Information provided:
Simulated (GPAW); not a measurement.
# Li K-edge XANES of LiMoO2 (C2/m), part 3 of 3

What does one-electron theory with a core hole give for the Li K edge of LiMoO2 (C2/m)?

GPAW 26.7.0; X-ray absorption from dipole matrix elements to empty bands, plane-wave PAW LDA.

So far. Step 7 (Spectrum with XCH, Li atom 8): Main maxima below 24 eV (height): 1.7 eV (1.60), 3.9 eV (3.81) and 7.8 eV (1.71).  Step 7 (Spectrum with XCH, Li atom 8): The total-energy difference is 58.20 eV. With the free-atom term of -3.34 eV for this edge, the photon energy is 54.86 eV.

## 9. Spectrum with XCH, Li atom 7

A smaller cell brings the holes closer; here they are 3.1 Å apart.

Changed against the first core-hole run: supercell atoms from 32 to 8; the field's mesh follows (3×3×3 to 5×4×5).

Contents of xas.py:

Task item: Reproduce exactly the first line of the listing and every line after it, through the one containing "GPAW 26.7.0; X-ray". Nothing else belongs in the output.

Your solution:
Simulated (GPAW); not a measurement.
# Li K-edge XANES of LiMoO2 (C2/m), part 3 of 3

What does one-electron theory with a core hole give for the Li K edge of LiMoO2 (C2/m)?

GPAW 26.7.0; X-ray absorption from dipole matrix elements to empty bands, plane-wave PAW LDA.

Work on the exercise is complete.